» **Work instruction**
Would you reproduce exactly the lines below from the one holding "Computed with LDA" through the one holding "Output of the", inclusive, and no others?

Supplied data section start

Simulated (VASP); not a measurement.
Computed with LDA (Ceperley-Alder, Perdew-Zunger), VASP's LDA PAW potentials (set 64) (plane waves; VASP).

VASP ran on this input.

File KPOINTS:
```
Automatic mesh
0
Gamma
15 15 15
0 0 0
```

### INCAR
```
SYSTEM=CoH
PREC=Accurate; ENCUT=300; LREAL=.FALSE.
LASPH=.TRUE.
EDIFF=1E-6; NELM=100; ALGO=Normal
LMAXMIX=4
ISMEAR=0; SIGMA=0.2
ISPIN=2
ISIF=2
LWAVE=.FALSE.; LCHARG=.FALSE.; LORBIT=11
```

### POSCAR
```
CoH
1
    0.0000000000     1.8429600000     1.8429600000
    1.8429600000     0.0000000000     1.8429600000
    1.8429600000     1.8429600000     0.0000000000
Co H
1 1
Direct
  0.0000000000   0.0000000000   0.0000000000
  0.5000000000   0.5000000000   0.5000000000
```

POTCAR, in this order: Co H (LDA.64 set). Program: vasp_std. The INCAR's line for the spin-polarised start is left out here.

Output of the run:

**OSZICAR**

Supplied data section end

» **Exercise result**
Computed with LDA (Ceperley-Alder, Perdew-Zunger), VASP's LDA PAW potentials (set 64) (plane waves; VASP).

VASP ran on this input.

File KPOINTS:
```
Automatic mesh
0
Gamma
15 15 15
0 0 0
```

### INCAR
```
SYSTEM=CoH
PREC=Accurate; ENCUT=300; LREAL=.FALSE.
LASPH=.TRUE.
EDIFF=1E-6; NELM=100; ALGO=Normal
LMAXMIX=4
ISMEAR=0; SIGMA=0.2
ISPIN=2
ISIF=2
LWAVE=.FALSE.; LCHARG=.FALSE.; LORBIT=11
```

### POSCAR
```
CoH
1
    0.0000000000     1.8429600000     1.8429600000
    1.8429600000     0.0000000000     1.8429600000
    1.8429600000     1.8429600000     0.0000000000
Co H
1 1
Direct
  0.0000000000   0.0000000000   0.0000000000
  0.5000000000   0.5000000000   0.5000000000
```

POTCAR, in this order: Co H (LDA.64 set). Program: vasp_std. The INCAR's line for the spin-polarised start is left out here.

Output of the run:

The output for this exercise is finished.